- [AVAILABLE DATA]:
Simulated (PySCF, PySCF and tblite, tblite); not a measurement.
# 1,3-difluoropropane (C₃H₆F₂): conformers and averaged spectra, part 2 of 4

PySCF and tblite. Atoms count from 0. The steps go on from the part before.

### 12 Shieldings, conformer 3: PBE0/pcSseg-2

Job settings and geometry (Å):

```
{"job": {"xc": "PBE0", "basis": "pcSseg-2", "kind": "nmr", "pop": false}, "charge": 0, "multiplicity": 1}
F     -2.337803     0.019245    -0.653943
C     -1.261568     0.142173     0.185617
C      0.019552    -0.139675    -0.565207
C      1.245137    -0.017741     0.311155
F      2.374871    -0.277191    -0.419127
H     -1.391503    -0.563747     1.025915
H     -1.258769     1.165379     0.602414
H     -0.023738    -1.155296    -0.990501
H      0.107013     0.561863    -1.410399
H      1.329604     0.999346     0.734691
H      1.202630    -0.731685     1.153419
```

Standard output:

- [ACTION ITEM]: Return the lines above precisely as they appear, beginning at the first line and ending at the line with "### 12 Shieldings, conformer 3: PBE0/pcSseg-2", and nothing after it.

- [PROBLEM SOLUTION]:
Simulated (PySCF, PySCF and tblite, tblite); not a measurement.
# 1,3-difluoropropane (C₃H₆F₂): conformers and averaged spectra, part 2 of 4

PySCF and tblite. Atoms count from 0. The steps go on from the part before.

### 12 Shieldings, conformer 3: PBE0/pcSseg-2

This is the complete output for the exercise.